▶ ASSIGNED TASK:
Give back the records in their entirety, exactly.

▶ EXERCISE DATA:
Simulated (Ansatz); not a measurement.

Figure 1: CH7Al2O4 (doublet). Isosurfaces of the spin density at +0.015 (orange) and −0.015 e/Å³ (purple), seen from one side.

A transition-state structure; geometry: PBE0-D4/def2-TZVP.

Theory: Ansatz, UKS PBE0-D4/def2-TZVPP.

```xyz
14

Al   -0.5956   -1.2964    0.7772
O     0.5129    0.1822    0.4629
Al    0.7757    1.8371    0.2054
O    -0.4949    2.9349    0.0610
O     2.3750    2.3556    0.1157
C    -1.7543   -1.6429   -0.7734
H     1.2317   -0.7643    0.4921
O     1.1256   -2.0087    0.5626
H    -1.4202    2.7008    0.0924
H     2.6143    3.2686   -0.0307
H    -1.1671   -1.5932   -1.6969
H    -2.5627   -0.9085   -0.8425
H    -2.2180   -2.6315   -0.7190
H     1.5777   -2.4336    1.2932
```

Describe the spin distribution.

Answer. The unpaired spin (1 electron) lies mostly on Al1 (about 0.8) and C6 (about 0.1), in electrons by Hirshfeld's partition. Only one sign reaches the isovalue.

▶ EXERCISE SOLUTION:
Simulated (Ansatz); not a measurement.

Figure 1: CH7Al2O4 (doublet). Isosurfaces of the spin density at +0.015 (orange) and −0.015 e/Å³ (purple), seen from one side.

A transition-state structure; geometry: PBE0-D4/def2-TZVP.

Theory: Ansatz, UKS PBE0-D4/def2-TZVPP.

```xyz
14

Al   -0.5956   -1.2964    0.7772
O     0.5129    0.1822    0.4629
Al    0.7757    1.8371    0.2054
O    -0.4949    2.9349    0.0610
O     2.3750    2.3556    0.1157
C    -1.7543   -1.6429   -0.7734
H     1.2317   -0.7643    0.4921
O     1.1256   -2.0087    0.5626
H    -1.4202    2.7008    0.0924
H     2.6143    3.2686   -0.0307
H    -1.1671   -1.5932   -1.6969
H    -2.5627   -0.9085   -0.8425
H    -2.2180   -2.6315   -0.7190
H     1.5777   -2.4336    1.2932
```

Describe the spin distribution.

Answer. The unpaired spin (1 electron) lies mostly on Al1 (about 0.8) and C6 (about 0.1), in electrons by Hirshfeld's partition. Only one sign reaches the isovalue.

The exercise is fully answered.